* Provided material *
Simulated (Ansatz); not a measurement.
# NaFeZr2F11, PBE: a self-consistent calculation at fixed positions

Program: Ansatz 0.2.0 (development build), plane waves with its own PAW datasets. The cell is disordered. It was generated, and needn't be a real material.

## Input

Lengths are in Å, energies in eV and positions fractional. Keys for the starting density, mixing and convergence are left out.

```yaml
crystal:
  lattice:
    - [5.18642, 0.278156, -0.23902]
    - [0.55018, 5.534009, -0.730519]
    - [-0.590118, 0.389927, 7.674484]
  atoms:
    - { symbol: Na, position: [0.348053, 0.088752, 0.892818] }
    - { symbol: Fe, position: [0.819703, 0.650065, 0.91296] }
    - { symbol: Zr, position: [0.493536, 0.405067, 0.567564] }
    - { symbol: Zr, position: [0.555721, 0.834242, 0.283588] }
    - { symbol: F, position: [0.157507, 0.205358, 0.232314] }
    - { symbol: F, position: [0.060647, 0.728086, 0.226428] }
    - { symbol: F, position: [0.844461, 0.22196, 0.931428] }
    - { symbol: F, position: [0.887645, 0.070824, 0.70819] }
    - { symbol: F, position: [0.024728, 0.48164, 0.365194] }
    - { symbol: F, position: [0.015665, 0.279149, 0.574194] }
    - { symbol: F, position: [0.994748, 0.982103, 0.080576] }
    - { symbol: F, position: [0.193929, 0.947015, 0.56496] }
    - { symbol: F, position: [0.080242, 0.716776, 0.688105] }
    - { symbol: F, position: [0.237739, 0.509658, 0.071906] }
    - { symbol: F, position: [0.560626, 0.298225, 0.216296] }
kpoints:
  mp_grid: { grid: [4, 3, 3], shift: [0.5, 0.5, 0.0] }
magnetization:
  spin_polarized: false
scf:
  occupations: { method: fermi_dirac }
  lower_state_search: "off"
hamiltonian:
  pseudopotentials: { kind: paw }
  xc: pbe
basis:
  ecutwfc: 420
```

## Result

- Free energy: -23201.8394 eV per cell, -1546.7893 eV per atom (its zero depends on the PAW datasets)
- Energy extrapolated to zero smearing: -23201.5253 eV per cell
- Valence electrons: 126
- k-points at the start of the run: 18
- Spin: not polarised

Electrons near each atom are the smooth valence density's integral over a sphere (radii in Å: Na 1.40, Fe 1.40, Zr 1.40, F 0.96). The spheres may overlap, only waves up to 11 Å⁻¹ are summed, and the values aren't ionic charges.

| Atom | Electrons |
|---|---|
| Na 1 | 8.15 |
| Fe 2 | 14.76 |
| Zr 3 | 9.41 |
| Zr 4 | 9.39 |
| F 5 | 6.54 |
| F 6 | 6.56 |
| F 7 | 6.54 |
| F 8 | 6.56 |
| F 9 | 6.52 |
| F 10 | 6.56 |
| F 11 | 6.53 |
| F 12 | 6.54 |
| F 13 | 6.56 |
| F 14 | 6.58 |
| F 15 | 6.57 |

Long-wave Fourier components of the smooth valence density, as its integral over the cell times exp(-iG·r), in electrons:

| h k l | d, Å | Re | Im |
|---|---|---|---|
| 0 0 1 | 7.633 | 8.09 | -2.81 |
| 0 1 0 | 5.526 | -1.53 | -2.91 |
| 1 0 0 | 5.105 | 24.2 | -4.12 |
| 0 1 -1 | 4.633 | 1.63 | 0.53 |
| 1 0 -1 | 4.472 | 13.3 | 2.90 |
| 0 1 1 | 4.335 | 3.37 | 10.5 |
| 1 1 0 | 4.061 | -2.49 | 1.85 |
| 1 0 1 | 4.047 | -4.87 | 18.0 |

* Work instruction *
Look above for the line containing "F 6 | 6.56 |". Output from there through the line containing "-2.49 | 1.85 |", exactly and inclusively.

* Exercise solution *
| F 6 | 6.56 |
| F 7 | 6.54 |
| F 8 | 6.56 |
| F 9 | 6.52 |
| F 10 | 6.56 |
| F 11 | 6.53 |
| F 12 | 6.54 |
| F 13 | 6.56 |
| F 14 | 6.58 |
| F 15 | 6.57 |

Long-wave Fourier components of the smooth valence density, as its integral over the cell times exp(-iG·r), in electrons:

| h k l | d, Å | Re | Im |
|---|---|---|---|
| 0 0 1 | 7.633 | 8.09 | -2.81 |
| 0 1 0 | 5.526 | -1.53 | -2.91 |
| 1 0 0 | 5.105 | 24.2 | -4.12 |
| 0 1 -1 | 4.633 | 1.63 | 0.53 |
| 1 0 -1 | 4.472 | 13.3 | 2.90 |
| 0 1 1 | 4.335 | 3.37 | 10.5 |
| 1 1 0 | 4.061 | -2.49 | 1.85 |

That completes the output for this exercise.